● **Activity**:
The lines below are to be quoted exactly, from the first through the one that contains "- Free energy: -11828.1546".

•••
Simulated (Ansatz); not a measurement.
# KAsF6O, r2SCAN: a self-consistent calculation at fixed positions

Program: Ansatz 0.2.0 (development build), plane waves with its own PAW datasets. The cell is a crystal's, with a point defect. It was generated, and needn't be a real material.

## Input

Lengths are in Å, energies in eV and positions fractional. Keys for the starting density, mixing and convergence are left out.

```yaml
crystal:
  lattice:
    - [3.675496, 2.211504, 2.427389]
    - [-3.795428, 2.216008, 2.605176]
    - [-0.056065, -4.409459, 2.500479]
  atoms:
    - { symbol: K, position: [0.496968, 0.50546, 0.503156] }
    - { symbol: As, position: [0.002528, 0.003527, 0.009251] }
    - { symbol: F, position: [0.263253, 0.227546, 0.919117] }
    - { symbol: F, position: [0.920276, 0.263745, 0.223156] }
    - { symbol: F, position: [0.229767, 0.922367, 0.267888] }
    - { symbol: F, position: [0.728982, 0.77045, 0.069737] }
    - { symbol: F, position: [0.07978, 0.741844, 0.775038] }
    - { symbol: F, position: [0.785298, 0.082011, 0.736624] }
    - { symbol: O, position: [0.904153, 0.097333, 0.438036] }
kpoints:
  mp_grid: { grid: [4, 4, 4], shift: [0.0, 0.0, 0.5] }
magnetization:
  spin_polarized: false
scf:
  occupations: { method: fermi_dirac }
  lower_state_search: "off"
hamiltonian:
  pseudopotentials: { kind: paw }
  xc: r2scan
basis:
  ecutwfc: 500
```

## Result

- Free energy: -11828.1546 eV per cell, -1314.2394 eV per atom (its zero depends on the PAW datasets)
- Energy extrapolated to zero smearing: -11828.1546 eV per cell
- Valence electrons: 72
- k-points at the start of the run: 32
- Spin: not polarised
•••

● **Exercise answer**:
Simulated (Ansatz); not a measurement.
# KAsF6O, r2SCAN: a self-consistent calculation at fixed positions

Program: Ansatz 0.2.0 (development build), plane waves with its own PAW datasets. The cell is a crystal's, with a point defect. It was generated, and needn't be a real material.

## Input

Lengths are in Å, energies in eV and positions fractional. Keys for the starting density, mixing and convergence are left out.

```yaml
crystal:
  lattice:
    - [3.675496, 2.211504, 2.427389]
    - [-3.795428, 2.216008, 2.605176]
    - [-0.056065, -4.409459, 2.500479]
  atoms:
    - { symbol: K, position: [0.496968, 0.50546, 0.503156] }
    - { symbol: As, position: [0.002528, 0.003527, 0.009251] }
    - { symbol: F, position: [0.263253, 0.227546, 0.919117] }
    - { symbol: F, position: [0.920276, 0.263745, 0.223156] }
    - { symbol: F, position: [0.229767, 0.922367, 0.267888] }
    - { symbol: F, position: [0.728982, 0.77045, 0.069737] }
    - { symbol: F, position: [0.07978, 0.741844, 0.775038] }
    - { symbol: F, position: [0.785298, 0.082011, 0.736624] }
    - { symbol: O, position: [0.904153, 0.097333, 0.438036] }
kpoints:
  mp_grid: { grid: [4, 4, 4], shift: [0.0, 0.0, 0.5] }
magnetization:
  spin_polarized: false
scf:
  occupations: { method: fermi_dirac }
  lower_state_search: "off"
hamiltonian:
  pseudopotentials: { kind: paw }
  xc: r2scan
basis:
  ecutwfc: 500
```

## Result

- Free energy: -11828.1546 eV per cell, -1314.2394 eV per atom (its zero depends on the PAW datasets)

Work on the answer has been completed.